Data extract –
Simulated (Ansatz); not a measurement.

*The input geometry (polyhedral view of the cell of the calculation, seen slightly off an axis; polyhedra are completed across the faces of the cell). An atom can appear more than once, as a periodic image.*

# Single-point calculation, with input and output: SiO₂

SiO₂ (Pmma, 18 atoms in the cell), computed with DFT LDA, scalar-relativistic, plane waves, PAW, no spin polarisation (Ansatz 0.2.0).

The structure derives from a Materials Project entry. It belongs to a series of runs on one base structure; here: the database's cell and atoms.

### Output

Assignment – Starting with the first line above and ending with the line that holds "The structure derives", restate each line word for word and add nothing else.

Written reply –
Simulated (Ansatz); not a measurement.

*The input geometry (polyhedral view of the cell of the calculation, seen slightly off an axis; polyhedra are completed across the faces of the cell). An atom can appear more than once, as a periodic image.*

# Single-point calculation, with input and output: SiO₂

SiO₂ (Pmma, 18 atoms in the cell), computed with DFT LDA, scalar-relativistic, plane waves, PAW, no spin polarisation (Ansatz 0.2.0).

The structure derives from a Materials Project entry. It belongs to a series of runs on one base structure; here: the database's cell and atoms.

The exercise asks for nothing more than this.